### Task item
Only the lines from the top of the following listing through the line with "- Valence electrons: 52" belong in your answer, exactly as written.

### Material supplied
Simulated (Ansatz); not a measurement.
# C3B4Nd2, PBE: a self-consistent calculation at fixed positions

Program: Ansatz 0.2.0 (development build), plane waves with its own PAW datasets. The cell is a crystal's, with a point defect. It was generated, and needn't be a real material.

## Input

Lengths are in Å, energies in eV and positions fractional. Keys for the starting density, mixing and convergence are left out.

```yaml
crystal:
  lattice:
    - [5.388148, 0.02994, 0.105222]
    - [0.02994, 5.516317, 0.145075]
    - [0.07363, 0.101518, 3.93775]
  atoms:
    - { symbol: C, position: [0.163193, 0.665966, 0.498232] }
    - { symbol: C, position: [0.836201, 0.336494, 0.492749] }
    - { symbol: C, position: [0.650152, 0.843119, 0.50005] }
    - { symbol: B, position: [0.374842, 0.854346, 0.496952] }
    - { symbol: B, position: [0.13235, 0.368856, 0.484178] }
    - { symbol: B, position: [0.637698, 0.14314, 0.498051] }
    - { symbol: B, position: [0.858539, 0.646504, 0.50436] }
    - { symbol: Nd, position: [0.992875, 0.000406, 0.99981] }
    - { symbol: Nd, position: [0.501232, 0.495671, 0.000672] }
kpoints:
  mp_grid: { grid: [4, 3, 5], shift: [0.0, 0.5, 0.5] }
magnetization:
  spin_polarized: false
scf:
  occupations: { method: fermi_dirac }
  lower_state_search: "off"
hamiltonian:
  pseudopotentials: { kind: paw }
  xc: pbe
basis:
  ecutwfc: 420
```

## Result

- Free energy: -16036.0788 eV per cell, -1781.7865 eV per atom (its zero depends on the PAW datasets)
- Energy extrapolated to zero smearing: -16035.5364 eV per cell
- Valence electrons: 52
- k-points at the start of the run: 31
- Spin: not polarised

### Response area
Simulated (Ansatz); not a measurement.
# C3B4Nd2, PBE: a self-consistent calculation at fixed positions

Program: Ansatz 0.2.0 (development build), plane waves with its own PAW datasets. The cell is a crystal's, with a point defect. It was generated, and needn't be a real material.

## Input

Lengths are in Å, energies in eV and positions fractional. Keys for the starting density, mixing and convergence are left out.

```yaml
crystal:
  lattice:
    - [5.388148, 0.02994, 0.105222]
    - [0.02994, 5.516317, 0.145075]
    - [0.07363, 0.101518, 3.93775]
  atoms:
    - { symbol: C, position: [0.163193, 0.665966, 0.498232] }
    - { symbol: C, position: [0.836201, 0.336494, 0.492749] }
    - { symbol: C, position: [0.650152, 0.843119, 0.50005] }
    - { symbol: B, position: [0.374842, 0.854346, 0.496952] }
    - { symbol: B, position: [0.13235, 0.368856, 0.484178] }
    - { symbol: B, position: [0.637698, 0.14314, 0.498051] }
    - { symbol: B, position: [0.858539, 0.646504, 0.50436] }
    - { symbol: Nd, position: [0.992875, 0.000406, 0.99981] }
    - { symbol: Nd, position: [0.501232, 0.495671, 0.000672] }
kpoints:
  mp_grid: { grid: [4, 3, 5], shift: [0.0, 0.5, 0.5] }
magnetization:
  spin_polarized: false
scf:
  occupations: { method: fermi_dirac }
  lower_state_search: "off"
hamiltonian:
  pseudopotentials: { kind: paw }
  xc: pbe
basis:
  ecutwfc: 420
```

## Result

- Free energy: -16036.0788 eV per cell, -1781.7865 eV per atom (its zero depends on the PAW datasets)
- Energy extrapolated to zero smearing: -16035.5364 eV per cell
- Valence electrons: 52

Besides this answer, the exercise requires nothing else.